- _Work order_:
Return the records exactly, from the first line through the "The structure was" line.

Data extracts: Begin

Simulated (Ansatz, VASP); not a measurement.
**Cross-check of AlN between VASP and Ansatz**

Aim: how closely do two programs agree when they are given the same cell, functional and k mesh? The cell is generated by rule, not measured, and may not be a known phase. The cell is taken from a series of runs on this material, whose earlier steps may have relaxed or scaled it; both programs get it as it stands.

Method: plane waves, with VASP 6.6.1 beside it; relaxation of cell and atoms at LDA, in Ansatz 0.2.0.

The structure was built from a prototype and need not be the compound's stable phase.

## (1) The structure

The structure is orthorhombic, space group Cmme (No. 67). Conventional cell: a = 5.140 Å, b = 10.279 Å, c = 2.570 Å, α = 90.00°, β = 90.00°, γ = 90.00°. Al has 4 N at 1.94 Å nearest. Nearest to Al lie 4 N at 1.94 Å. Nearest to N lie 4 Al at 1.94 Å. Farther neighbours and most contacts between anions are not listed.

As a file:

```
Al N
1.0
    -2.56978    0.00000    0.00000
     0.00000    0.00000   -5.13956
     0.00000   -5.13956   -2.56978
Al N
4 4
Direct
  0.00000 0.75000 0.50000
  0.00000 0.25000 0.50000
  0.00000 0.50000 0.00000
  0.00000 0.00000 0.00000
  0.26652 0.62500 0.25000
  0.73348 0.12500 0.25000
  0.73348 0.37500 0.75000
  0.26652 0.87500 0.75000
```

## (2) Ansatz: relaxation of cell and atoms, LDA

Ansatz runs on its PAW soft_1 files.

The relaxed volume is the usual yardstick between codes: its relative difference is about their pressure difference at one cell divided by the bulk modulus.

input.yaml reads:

Data extracts: End

- _Exercise answer_:
Simulated (Ansatz, VASP); not a measurement.
**Cross-check of AlN between VASP and Ansatz**

Aim: how closely do two programs agree when they are given the same cell, functional and k mesh? The cell is generated by rule, not measured, and may not be a known phase. The cell is taken from a series of runs on this material, whose earlier steps may have relaxed or scaled it; both programs get it as it stands.

Method: plane waves, with VASP 6.6.1 beside it; relaxation of cell and atoms at LDA, in Ansatz 0.2.0.

The structure was built from a prototype and need not be the compound's stable phase.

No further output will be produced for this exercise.